## Work task
Could you set down exactly the lines in the records below between the line holding "Computed with tblite" and the line holding "14 atoms, charge", inclusive?

═══ Source material ═══

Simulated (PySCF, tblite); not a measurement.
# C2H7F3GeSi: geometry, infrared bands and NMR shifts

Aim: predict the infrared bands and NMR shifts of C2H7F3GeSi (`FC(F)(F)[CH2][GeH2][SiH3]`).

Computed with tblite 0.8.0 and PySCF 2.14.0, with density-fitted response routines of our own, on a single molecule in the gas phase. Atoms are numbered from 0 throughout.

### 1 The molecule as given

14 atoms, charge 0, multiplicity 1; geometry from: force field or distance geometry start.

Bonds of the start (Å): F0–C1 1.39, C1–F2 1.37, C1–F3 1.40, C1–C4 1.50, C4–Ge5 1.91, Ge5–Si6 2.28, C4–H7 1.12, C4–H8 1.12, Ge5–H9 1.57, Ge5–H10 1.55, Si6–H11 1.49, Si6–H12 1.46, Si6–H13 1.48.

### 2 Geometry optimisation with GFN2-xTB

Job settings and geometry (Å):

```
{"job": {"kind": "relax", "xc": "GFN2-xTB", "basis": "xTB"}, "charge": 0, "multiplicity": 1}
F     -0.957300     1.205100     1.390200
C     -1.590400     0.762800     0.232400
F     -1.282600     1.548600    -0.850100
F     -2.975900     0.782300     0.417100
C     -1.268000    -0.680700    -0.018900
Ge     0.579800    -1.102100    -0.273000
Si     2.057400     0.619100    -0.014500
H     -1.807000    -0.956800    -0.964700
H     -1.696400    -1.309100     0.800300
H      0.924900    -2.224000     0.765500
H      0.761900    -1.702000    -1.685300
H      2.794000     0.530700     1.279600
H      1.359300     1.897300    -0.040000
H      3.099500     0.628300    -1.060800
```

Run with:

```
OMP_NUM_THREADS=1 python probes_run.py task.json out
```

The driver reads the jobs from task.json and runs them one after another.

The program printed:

═══

## Written response
Computed with tblite 0.8.0 and PySCF 2.14.0, with density-fitted response routines of our own, on a single molecule in the gas phase. Atoms are numbered from 0 throughout.

### 1 The molecule as given

14 atoms, charge 0, multiplicity 1; geometry from: force field or distance geometry start.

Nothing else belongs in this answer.